•••••
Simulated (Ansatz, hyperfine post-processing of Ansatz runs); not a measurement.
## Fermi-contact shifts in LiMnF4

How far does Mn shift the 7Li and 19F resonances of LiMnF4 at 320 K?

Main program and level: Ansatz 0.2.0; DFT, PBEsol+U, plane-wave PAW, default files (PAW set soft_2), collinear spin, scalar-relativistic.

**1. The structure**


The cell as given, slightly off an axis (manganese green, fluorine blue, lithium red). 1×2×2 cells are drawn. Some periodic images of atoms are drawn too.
•••••

**Assignment**
Write the whole of the data out again exactly as it stands.

**Written answer**
Simulated (Ansatz, hyperfine post-processing of Ansatz runs); not a measurement.
## Fermi-contact shifts in LiMnF4

How far does Mn shift the 7Li and 19F resonances of LiMnF4 at 320 K?

Main program and level: Ansatz 0.2.0; DFT, PBEsol+U, plane-wave PAW, default files (PAW set soft_2), collinear spin, scalar-relativistic.

**1. The structure**


The cell as given, slightly off an axis (manganese green, fluorine blue, lithium red). 1×2×2 cells are drawn. Some periodic images of atoms are drawn too.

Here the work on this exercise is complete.